WORK INSTRUCTION: Everything from the first line of the entries through the line containing "Zinc-blende CdSe (bulk" is to be retyped exactly, and nothing beyond it.

PROVIDED MATERIAL:
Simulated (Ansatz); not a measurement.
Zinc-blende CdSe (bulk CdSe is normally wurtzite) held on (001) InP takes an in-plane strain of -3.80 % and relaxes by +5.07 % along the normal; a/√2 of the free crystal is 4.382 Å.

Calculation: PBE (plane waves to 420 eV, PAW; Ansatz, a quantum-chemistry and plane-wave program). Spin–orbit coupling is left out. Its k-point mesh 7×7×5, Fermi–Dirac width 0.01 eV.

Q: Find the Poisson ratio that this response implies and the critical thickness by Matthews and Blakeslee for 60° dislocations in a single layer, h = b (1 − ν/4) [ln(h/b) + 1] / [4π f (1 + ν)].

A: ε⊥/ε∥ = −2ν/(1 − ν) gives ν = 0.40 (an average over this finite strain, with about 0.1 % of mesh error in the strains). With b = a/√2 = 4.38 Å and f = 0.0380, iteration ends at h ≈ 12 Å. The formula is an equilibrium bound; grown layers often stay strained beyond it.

TASK RESPONSE:
Simulated (Ansatz); not a measurement.
Zinc-blende CdSe (bulk CdSe is normally wurtzite) held on (001) InP takes an in-plane strain of -3.80 % and relaxes by +5.07 % along the normal; a/√2 of the free crystal is 4.382 Å.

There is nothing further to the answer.